Work order — Every entry in the listing below is to be output unchanged.

Information provided —
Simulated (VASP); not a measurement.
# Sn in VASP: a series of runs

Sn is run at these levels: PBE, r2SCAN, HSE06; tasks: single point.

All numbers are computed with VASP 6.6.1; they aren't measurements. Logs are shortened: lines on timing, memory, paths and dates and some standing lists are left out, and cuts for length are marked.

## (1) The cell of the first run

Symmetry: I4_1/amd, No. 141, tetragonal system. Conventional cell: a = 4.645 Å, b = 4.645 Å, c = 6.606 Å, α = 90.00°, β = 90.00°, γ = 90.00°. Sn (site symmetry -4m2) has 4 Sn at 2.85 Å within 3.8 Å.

Response area —
Simulated (VASP); not a measurement.
# Sn in VASP: a series of runs

Sn is run at these levels: PBE, r2SCAN, HSE06; tasks: single point.

All numbers are computed with VASP 6.6.1; they aren't measurements. Logs are shortened: lines on timing, memory, paths and dates and some standing lists are left out, and cuts for length are marked.

## (1) The cell of the first run

Symmetry: I4_1/amd, No. 141, tetragonal system. Conventional cell: a = 4.645 Å, b = 4.645 Å, c = 6.606 Å, α = 90.00°, β = 90.00°, γ = 90.00°. Sn (site symmetry -4m2) has 4 Sn at 2.85 Å within 3.8 Å.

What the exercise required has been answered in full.